Exercise: Using the data below, repeat all of it precisely.

Information supplied:
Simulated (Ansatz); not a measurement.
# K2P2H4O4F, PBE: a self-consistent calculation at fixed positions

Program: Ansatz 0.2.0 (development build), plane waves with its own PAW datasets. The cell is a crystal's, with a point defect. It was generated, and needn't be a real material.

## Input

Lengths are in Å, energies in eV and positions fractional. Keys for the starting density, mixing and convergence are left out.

Problem solution:
Simulated (Ansatz); not a measurement.
# K2P2H4O4F, PBE: a self-consistent calculation at fixed positions

Program: Ansatz 0.2.0 (development build), plane waves with its own PAW datasets. The cell is a crystal's, with a point defect. It was generated, and needn't be a real material.

## Input

Lengths are in Å, energies in eV and positions fractional. Keys for the starting density, mixing and convergence are left out.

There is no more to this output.